Requirement » When copying the data, keep every line exactly the same.

++++ Available data ++++
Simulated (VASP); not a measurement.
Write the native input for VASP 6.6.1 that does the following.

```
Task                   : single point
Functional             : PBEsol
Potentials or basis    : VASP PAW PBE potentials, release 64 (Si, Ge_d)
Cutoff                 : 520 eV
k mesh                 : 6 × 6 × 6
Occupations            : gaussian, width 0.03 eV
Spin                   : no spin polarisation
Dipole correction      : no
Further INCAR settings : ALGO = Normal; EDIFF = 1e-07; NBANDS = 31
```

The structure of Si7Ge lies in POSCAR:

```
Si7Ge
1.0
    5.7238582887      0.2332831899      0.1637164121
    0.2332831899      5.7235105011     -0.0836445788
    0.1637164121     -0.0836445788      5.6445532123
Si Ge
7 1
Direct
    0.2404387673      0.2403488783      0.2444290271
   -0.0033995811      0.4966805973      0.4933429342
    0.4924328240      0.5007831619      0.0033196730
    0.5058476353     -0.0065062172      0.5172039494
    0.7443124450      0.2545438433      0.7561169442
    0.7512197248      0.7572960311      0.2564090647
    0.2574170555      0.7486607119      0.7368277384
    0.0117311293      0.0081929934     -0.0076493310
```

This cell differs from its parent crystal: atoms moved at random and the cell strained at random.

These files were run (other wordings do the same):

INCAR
++++

Worked solution »
Simulated (VASP); not a measurement.
Write the native input for VASP 6.6.1 that does the following.

```
Task                   : single point
Functional             : PBEsol
Potentials or basis    : VASP PAW PBE potentials, release 64 (Si, Ge_d)
Cutoff                 : 520 eV
k mesh                 : 6 × 6 × 6
Occupations            : gaussian, width 0.03 eV
Spin                   : no spin polarisation
Dipole correction      : no
Further INCAR settings : ALGO = Normal; EDIFF = 1e-07; NBANDS = 31
```

The structure of Si7Ge lies in POSCAR:

```
Si7Ge
1.0
    5.7238582887      0.2332831899      0.1637164121
    0.2332831899      5.7235105011     -0.0836445788
    0.1637164121     -0.0836445788      5.6445532123
Si Ge
7 1
Direct
    0.2404387673      0.2403488783      0.2444290271
   -0.0033995811      0.4966805973      0.4933429342
    0.4924328240      0.5007831619      0.0033196730
    0.5058476353     -0.0065062172      0.5172039494
    0.7443124450      0.2545438433      0.7561169442
    0.7512197248      0.7572960311      0.2564090647
    0.2574170555      0.7486607119      0.7368277384
    0.0117311293      0.0081929934     -0.0076493310
```

This cell differs from its parent crystal: atoms moved at random and the cell strained at random.

These files were run (other wordings do the same):

INCAR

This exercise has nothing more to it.